- **Assigned task**: Nothing but the lines below between the line holding "Lengths are in" and the line holding "H 3 | 0.90 |", inclusive, should appear in the answer, each set down exactly.

- **Source material**:
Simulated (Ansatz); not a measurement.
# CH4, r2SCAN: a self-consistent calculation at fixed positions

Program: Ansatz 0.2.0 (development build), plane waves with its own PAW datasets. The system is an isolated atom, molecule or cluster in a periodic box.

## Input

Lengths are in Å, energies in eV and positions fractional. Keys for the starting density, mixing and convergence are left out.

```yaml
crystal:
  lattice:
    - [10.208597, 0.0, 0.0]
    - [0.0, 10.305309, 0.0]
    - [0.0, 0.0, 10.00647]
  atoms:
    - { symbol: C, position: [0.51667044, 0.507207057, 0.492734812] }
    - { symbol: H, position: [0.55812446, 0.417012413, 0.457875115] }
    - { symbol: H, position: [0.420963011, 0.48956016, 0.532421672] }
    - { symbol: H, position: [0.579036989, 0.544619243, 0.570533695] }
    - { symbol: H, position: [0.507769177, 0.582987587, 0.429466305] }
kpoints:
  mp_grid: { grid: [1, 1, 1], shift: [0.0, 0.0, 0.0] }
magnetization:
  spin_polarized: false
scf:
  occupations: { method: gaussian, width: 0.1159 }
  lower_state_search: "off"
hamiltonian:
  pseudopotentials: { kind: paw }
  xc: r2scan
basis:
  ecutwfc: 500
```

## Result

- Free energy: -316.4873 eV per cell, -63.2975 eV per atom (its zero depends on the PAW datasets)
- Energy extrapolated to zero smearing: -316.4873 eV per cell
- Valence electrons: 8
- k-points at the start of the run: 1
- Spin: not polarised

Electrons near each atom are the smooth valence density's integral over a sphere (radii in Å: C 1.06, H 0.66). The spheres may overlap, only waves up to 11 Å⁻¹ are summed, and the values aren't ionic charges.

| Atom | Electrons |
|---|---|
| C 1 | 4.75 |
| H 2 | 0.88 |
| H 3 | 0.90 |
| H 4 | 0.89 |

- **Written response**:
Lengths are in Å, energies in eV and positions fractional. Keys for the starting density, mixing and convergence are left out.

```yaml
crystal:
  lattice:
    - [10.208597, 0.0, 0.0]
    - [0.0, 10.305309, 0.0]
    - [0.0, 0.0, 10.00647]
  atoms:
    - { symbol: C, position: [0.51667044, 0.507207057, 0.492734812] }
    - { symbol: H, position: [0.55812446, 0.417012413, 0.457875115] }
    - { symbol: H, position: [0.420963011, 0.48956016, 0.532421672] }
    - { symbol: H, position: [0.579036989, 0.544619243, 0.570533695] }
    - { symbol: H, position: [0.507769177, 0.582987587, 0.429466305] }
kpoints:
  mp_grid: { grid: [1, 1, 1], shift: [0.0, 0.0, 0.0] }
magnetization:
  spin_polarized: false
scf:
  occupations: { method: gaussian, width: 0.1159 }
  lower_state_search: "off"
hamiltonian:
  pseudopotentials: { kind: paw }
  xc: r2scan
basis:
  ecutwfc: 500
```

## Result

- Free energy: -316.4873 eV per cell, -63.2975 eV per atom (its zero depends on the PAW datasets)
- Energy extrapolated to zero smearing: -316.4873 eV per cell
- Valence electrons: 8
- k-points at the start of the run: 1
- Spin: not polarised

Electrons near each atom are the smooth valence density's integral over a sphere (radii in Å: C 1.06, H 0.66). The spheres may overlap, only waves up to 11 Å⁻¹ are summed, and the values aren't ionic charges.

| Atom | Electrons |
|---|---|
| C 1 | 4.75 |
| H 2 | 0.88 |
| H 3 | 0.90 |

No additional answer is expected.